## Work instruction
Give again, word for word, every line below from the one that has "basis | APW+lo |" through the one that has "Band gap on the k mesh 3.40", both included, and no others.

## Data for review
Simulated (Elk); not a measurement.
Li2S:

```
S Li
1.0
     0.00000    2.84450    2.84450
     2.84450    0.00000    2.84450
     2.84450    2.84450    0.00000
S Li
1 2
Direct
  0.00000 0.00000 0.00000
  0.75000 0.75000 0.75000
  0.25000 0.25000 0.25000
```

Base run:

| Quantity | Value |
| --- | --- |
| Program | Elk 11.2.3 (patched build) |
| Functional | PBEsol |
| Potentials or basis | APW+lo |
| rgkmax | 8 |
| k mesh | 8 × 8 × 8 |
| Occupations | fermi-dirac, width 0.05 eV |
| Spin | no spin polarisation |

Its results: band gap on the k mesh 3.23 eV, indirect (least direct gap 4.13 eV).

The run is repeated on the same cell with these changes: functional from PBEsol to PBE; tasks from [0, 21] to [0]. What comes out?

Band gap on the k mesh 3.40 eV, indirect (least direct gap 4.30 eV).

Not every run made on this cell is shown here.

## Task output
| Potentials or basis | APW+lo |
| rgkmax | 8 |
| k mesh | 8 × 8 × 8 |
| Occupations | fermi-dirac, width 0.05 eV |
| Spin | no spin polarisation |

Its results: band gap on the k mesh 3.23 eV, indirect (least direct gap 4.13 eV).

The run is repeated on the same cell with these changes: functional from PBEsol to PBE; tasks from [0, 21] to [0]. What comes out?

Band gap on the k mesh 3.40 eV, indirect (least direct gap 4.30 eV).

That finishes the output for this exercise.